▸ **DATASET EXTRACT**:
•••

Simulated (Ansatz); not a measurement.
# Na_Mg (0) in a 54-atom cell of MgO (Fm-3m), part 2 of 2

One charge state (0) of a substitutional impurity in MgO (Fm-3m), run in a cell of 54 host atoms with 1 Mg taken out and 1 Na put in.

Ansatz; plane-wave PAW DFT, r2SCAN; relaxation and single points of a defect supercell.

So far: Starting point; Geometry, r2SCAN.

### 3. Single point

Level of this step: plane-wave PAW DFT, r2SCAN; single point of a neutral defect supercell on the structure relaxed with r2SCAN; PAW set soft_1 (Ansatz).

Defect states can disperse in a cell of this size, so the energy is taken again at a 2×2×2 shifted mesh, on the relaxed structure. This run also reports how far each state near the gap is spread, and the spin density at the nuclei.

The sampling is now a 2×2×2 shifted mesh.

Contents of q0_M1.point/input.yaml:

•••

▸ **BRIEF**:
For this task, write out exactly the lines of the entries above, starting at the line with "Defect states can" and ending at the line with "The sampling is now a 2×2×2 shifted mesh.", both included, and no others.

▸ **WORKED SOLUTION**:
Defect states can disperse in a cell of this size, so the energy is taken again at a 2×2×2 shifted mesh, on the relaxed structure. This run also reports how far each state near the gap is spread, and the spin density at the nuclei.

The sampling is now a 2×2×2 shifted mesh.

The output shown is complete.